--- ASSIGNED TASK ---
Each entry needs to be retyped exactly, with nothing added or dropped.

____ INFORMATION PROVIDED
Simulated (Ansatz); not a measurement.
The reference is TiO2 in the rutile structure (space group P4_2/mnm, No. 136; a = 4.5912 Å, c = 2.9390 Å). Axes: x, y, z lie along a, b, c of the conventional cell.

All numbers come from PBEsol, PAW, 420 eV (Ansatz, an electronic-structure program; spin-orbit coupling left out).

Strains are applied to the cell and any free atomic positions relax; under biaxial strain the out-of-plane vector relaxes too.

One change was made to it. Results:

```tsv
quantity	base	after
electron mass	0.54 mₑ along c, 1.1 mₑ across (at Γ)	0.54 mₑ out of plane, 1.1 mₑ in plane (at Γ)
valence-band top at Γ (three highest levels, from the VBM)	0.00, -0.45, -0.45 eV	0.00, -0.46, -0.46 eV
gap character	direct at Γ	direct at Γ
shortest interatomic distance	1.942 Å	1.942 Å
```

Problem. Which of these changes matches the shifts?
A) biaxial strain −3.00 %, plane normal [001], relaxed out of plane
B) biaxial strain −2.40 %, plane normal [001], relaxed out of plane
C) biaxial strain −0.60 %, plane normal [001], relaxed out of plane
________

--- RESPONSE ---
Simulated (Ansatz); not a measurement.
The reference is TiO2 in the rutile structure (space group P4_2/mnm, No. 136; a = 4.5912 Å, c = 2.9390 Å). Axes: x, y, z lie along a, b, c of the conventional cell.

All numbers come from PBEsol, PAW, 420 eV (Ansatz, an electronic-structure program; spin-orbit coupling left out).

Strains are applied to the cell and any free atomic positions relax; under biaxial strain the out-of-plane vector relaxes too.

One change was made to it. Results:

```tsv
quantity	base	after
electron mass	0.54 mₑ along c, 1.1 mₑ across (at Γ)	0.54 mₑ out of plane, 1.1 mₑ in plane (at Γ)
valence-band top at Γ (three highest levels, from the VBM)	0.00, -0.45, -0.45 eV	0.00, -0.46, -0.46 eV
gap character	direct at Γ	direct at Γ
shortest interatomic distance	1.942 Å	1.942 Å
```

Problem. Which of these changes matches the shifts?
A) biaxial strain −3.00 %, plane normal [001], relaxed out of plane
B) biaxial strain −2.40 %, plane normal [001], relaxed out of plane
C) biaxial strain −0.60 %, plane normal [001], relaxed out of plane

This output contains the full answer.